──────── Dataset entries
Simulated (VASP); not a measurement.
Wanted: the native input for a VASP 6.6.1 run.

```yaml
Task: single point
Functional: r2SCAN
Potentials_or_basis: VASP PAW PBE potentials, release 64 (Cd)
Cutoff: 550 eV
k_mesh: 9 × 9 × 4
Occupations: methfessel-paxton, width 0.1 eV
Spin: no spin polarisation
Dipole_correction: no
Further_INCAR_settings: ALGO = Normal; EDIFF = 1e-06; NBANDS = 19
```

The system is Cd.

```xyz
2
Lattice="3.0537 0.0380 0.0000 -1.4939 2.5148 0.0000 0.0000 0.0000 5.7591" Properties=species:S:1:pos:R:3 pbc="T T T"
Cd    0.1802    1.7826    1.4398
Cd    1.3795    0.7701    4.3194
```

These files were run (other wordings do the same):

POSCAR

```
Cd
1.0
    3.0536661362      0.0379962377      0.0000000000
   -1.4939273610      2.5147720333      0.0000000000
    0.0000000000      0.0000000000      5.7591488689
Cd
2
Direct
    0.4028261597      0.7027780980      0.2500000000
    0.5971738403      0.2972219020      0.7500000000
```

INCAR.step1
────────────────

--- Action item ---
Nothing in the entries should be skipped. Output them all exactly.

--- Answer area ---
Simulated (VASP); not a measurement.
Wanted: the native input for a VASP 6.6.1 run.

```yaml
Task: single point
Functional: r2SCAN
Potentials_or_basis: VASP PAW PBE potentials, release 64 (Cd)
Cutoff: 550 eV
k_mesh: 9 × 9 × 4
Occupations: methfessel-paxton, width 0.1 eV
Spin: no spin polarisation
Dipole_correction: no
Further_INCAR_settings: ALGO = Normal; EDIFF = 1e-06; NBANDS = 19
```

The system is Cd.

```xyz
2
Lattice="3.0537 0.0380 0.0000 -1.4939 2.5148 0.0000 0.0000 0.0000 5.7591" Properties=species:S:1:pos:R:3 pbc="T T T"
Cd    0.1802    1.7826    1.4398
Cd    1.3795    0.7701    4.3194
```

These files were run (other wordings do the same):

POSCAR

```
Cd
1.0
    3.0536661362      0.0379962377      0.0000000000
   -1.4939273610      2.5147720333      0.0000000000
    0.0000000000      0.0000000000      5.7591488689
Cd
2
Direct
    0.4028261597      0.7027780980      0.2500000000
    0.5971738403      0.2972219020      0.7500000000
```

INCAR.step1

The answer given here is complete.